▶ **Brief**:
For each line in the data below, write an exact copy.

▶ **Raw data**:
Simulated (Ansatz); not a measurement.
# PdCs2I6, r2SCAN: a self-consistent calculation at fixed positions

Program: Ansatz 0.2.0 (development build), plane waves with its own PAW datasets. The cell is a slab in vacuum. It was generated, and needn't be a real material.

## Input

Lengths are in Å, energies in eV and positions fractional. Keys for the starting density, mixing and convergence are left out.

▶ **Answer area**:
Simulated (Ansatz); not a measurement.
# PdCs2I6, r2SCAN: a self-consistent calculation at fixed positions

Program: Ansatz 0.2.0 (development build), plane waves with its own PAW datasets. The cell is a slab in vacuum. It was generated, and needn't be a real material.

## Input

Lengths are in Å, energies in eV and positions fractional. Keys for the starting density, mixing and convergence are left out.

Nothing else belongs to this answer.